Your answer must be an exact copy of the listing below.

▶ **DATASET**:

* * * * * * *

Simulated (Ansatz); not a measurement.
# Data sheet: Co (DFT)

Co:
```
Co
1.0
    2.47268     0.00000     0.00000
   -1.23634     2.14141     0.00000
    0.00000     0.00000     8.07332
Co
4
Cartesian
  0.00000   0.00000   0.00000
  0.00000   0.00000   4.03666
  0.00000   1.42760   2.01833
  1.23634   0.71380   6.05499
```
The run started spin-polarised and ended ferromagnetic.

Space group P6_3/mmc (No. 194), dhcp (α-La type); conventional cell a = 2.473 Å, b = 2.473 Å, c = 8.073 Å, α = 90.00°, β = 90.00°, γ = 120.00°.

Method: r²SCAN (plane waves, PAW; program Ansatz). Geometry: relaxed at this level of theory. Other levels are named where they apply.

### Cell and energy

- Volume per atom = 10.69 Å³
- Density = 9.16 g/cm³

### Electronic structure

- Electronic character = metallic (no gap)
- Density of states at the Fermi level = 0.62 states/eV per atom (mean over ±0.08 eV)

* * * * * * *

▶ **YOUR RESPONSE**:
Simulated (Ansatz); not a measurement.
# Data sheet: Co (DFT)

Co:
```
Co
1.0
    2.47268     0.00000     0.00000
   -1.23634     2.14141     0.00000
    0.00000     0.00000     8.07332
Co
4
Cartesian
  0.00000   0.00000   0.00000
  0.00000   0.00000   4.03666
  0.00000   1.42760   2.01833
  1.23634   0.71380   6.05499
```
The run started spin-polarised and ended ferromagnetic.

Space group P6_3/mmc (No. 194), dhcp (α-La type); conventional cell a = 2.473 Å, b = 2.473 Å, c = 8.073 Å, α = 90.00°, β = 90.00°, γ = 120.00°.

Method: r²SCAN (plane waves, PAW; program Ansatz). Geometry: relaxed at this level of theory. Other levels are named where they apply.

### Cell and energy

- Volume per atom = 10.69 Å³
- Density = 9.16 g/cm³

### Electronic structure

- Electronic character = metallic (no gap)
- Density of states at the Fermi level = 0.62 states/eV per atom (mean over ±0.08 eV)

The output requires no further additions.